_EXERCISE_. Please reproduce each of the following entries exactly.

_DATA EXTRACTS_.

════

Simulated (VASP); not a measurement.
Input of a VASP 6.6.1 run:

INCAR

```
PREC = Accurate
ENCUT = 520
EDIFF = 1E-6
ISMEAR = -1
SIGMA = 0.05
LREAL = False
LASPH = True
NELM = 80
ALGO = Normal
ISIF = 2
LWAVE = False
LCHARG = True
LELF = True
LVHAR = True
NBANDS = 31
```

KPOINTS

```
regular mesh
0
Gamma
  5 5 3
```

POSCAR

════

_PROBLEM SOLUTION_.
Simulated (VASP); not a measurement.
Input of a VASP 6.6.1 run:

INCAR

```
PREC = Accurate
ENCUT = 520
EDIFF = 1E-6
ISMEAR = -1
SIGMA = 0.05
LREAL = False
LASPH = True
NELM = 80
ALGO = Normal
ISIF = 2
LWAVE = False
LCHARG = True
LELF = True
LVHAR = True
NBANDS = 31
```

KPOINTS

```
regular mesh
0
Gamma
  5 5 3
```

POSCAR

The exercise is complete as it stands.